Data for analysis:
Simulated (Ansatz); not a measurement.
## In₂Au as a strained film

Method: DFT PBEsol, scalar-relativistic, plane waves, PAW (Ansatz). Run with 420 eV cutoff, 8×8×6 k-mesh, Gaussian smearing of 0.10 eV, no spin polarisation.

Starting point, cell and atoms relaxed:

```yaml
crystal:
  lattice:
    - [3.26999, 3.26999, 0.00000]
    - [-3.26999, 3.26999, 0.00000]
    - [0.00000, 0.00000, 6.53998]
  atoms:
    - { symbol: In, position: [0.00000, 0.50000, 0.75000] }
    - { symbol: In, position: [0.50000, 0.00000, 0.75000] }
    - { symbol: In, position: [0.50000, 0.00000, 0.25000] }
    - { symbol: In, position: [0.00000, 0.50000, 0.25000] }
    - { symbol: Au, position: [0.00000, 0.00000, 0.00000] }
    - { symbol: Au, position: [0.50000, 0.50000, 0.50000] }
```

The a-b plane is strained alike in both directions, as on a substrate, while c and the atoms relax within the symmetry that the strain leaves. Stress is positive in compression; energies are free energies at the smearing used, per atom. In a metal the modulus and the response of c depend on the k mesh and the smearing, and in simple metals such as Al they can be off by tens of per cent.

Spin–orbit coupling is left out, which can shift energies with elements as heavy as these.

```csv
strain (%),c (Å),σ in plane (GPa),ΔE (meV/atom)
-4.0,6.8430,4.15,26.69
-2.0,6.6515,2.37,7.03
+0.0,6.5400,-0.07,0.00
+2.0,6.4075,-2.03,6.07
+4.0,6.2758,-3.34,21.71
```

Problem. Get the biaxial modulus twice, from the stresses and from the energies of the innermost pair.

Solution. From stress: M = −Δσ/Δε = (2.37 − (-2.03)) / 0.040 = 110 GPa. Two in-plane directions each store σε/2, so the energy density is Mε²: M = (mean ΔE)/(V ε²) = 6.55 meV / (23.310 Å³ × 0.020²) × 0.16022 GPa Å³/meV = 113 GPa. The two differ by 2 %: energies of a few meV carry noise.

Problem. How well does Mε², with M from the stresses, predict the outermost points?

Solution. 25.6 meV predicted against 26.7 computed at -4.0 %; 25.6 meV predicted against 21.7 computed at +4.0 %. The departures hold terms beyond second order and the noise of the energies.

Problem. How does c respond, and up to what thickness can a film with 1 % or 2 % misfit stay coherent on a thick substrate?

Activity:
Give back the opening line of the records above and every line after it, up to and including the one with "Solution. From stress: M", unchanged.

Exercise answer:
Simulated (Ansatz); not a measurement.
## In₂Au as a strained film

Method: DFT PBEsol, scalar-relativistic, plane waves, PAW (Ansatz). Run with 420 eV cutoff, 8×8×6 k-mesh, Gaussian smearing of 0.10 eV, no spin polarisation.

Starting point, cell and atoms relaxed:

```yaml
crystal:
  lattice:
    - [3.26999, 3.26999, 0.00000]
    - [-3.26999, 3.26999, 0.00000]
    - [0.00000, 0.00000, 6.53998]
  atoms:
    - { symbol: In, position: [0.00000, 0.50000, 0.75000] }
    - { symbol: In, position: [0.50000, 0.00000, 0.75000] }
    - { symbol: In, position: [0.50000, 0.00000, 0.25000] }
    - { symbol: In, position: [0.00000, 0.50000, 0.25000] }
    - { symbol: Au, position: [0.00000, 0.00000, 0.00000] }
    - { symbol: Au, position: [0.50000, 0.50000, 0.50000] }
```

The a-b plane is strained alike in both directions, as on a substrate, while c and the atoms relax within the symmetry that the strain leaves. Stress is positive in compression; energies are free energies at the smearing used, per atom. In a metal the modulus and the response of c depend on the k mesh and the smearing, and in simple metals such as Al they can be off by tens of per cent.

Spin–orbit coupling is left out, which can shift energies with elements as heavy as these.

```csv
strain (%),c (Å),σ in plane (GPa),ΔE (meV/atom)
-4.0,6.8430,4.15,26.69
-2.0,6.6515,2.37,7.03
+0.0,6.5400,-0.07,0.00
+2.0,6.4075,-2.03,6.07
+4.0,6.2758,-3.34,21.71
```

Problem. Get the biaxial modulus twice, from the stresses and from the energies of the innermost pair.

Solution. From stress: M = −Δσ/Δε = (2.37 − (-2.03)) / 0.040 = 110 GPa. Two in-plane directions each store σε/2, so the energy density is Mε²: M = (mean ΔE)/(V ε²) = 6.55 meV / (23.310 Å³ × 0.020²) × 0.16022 GPa Å³/meV = 113 GPa. The two differ by 2 %: energies of a few meV carry noise.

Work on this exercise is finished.